----------------------------------------

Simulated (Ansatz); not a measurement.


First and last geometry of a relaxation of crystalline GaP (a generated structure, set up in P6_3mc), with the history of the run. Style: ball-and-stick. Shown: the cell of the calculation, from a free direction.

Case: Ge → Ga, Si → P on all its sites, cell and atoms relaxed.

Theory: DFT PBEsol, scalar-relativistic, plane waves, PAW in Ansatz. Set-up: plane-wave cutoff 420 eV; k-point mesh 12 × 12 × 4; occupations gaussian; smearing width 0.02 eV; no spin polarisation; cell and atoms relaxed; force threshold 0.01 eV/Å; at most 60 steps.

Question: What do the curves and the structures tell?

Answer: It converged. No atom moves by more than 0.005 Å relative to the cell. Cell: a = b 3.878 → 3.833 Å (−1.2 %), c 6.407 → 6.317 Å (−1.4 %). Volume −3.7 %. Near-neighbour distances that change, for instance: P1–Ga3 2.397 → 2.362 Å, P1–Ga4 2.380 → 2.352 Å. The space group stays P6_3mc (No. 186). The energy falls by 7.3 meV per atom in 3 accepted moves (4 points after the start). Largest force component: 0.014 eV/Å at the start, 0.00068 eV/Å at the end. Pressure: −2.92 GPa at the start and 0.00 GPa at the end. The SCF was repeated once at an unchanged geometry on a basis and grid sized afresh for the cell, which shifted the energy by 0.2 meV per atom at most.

----------------------------------------

Going back over the entries above, copy word for word every line from the one that has "First and last" on through the one that has "Question: What do".

First and last geometry of a relaxation of crystalline GaP (a generated structure, set up in P6_3mc), with the history of the run. Style: ball-and-stick. Shown: the cell of the calculation, from a free direction.

Case: Ge → Ga, Si → P on all its sites, cell and atoms relaxed.

Theory: DFT PBEsol, scalar-relativistic, plane waves, PAW in Ansatz. Set-up: plane-wave cutoff 420 eV; k-point mesh 12 × 12 × 4; occupations gaussian; smearing width 0.02 eV; no spin polarisation; cell and atoms relaxed; force threshold 0.01 eV/Å; at most 60 steps.

Question: What do the curves and the structures tell?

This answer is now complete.